▸ BRIEF: What you return has to match the listing below line for line.

▸ RECORDED DATA:
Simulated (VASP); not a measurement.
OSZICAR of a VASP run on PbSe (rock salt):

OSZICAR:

▸ ANSWER SPACE:
Simulated (VASP); not a measurement.
OSZICAR of a VASP run on PbSe (rock salt):

OSZICAR:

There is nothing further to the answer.